SUPPLIED DATA
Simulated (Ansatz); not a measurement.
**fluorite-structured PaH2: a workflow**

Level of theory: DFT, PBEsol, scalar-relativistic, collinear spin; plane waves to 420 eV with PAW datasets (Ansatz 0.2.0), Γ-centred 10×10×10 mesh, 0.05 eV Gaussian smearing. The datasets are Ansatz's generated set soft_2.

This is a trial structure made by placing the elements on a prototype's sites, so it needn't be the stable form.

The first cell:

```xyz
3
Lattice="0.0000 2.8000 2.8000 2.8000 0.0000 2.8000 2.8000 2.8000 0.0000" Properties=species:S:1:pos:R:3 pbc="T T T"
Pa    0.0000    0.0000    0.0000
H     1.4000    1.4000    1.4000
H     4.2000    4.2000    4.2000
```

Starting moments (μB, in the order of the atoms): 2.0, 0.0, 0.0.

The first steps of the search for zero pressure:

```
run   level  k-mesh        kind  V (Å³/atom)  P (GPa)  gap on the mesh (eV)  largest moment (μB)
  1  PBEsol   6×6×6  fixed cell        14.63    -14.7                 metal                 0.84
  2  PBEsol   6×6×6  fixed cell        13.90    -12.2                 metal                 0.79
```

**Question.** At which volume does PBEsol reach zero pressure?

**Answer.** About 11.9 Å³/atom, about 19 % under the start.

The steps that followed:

EXERCISE
Print the lines above, unchanged, from the start of the records to the line with "PaH2: a workflow**", including that final line.

ANSWER AREA
Simulated (Ansatz); not a measurement.
**fluorite-structured PaH2: a workflow**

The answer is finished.